----- Data for review
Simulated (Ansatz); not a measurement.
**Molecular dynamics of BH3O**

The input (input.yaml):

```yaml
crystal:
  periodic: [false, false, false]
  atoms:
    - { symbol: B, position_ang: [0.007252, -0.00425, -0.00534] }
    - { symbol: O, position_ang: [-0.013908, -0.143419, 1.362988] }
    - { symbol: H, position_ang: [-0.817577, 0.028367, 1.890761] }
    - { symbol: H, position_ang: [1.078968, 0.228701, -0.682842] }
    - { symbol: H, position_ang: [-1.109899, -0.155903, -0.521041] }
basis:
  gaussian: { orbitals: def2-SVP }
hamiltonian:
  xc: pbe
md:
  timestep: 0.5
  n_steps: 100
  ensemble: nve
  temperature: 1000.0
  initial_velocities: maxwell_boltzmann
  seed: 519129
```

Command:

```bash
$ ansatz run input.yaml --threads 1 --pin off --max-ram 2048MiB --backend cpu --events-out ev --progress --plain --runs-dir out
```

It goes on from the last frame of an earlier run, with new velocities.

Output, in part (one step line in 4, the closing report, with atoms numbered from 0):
----------

> [Work order]:
Reproduce, please, the lines of the material from its first line down to the line containing "It goes on from", keeping both ends and nothing beyond them.

> [Exercise solution]:
Simulated (Ansatz); not a measurement.
**Molecular dynamics of BH3O**

The input (input.yaml):

```yaml
crystal:
  periodic: [false, false, false]
  atoms:
    - { symbol: B, position_ang: [0.007252, -0.00425, -0.00534] }
    - { symbol: O, position_ang: [-0.013908, -0.143419, 1.362988] }
    - { symbol: H, position_ang: [-0.817577, 0.028367, 1.890761] }
    - { symbol: H, position_ang: [1.078968, 0.228701, -0.682842] }
    - { symbol: H, position_ang: [-1.109899, -0.155903, -0.521041] }
basis:
  gaussian: { orbitals: def2-SVP }
hamiltonian:
  xc: pbe
md:
  timestep: 0.5
  n_steps: 100
  ensemble: nve
  temperature: 1000.0
  initial_velocities: maxwell_boltzmann
  seed: 519129
```

Command:

```bash
$ ansatz run input.yaml --threads 1 --pin off --max-ram 2048MiB --backend cpu --events-out ev --progress --plain --runs-dir out
```

It goes on from the last frame of an earlier run, with new velocities.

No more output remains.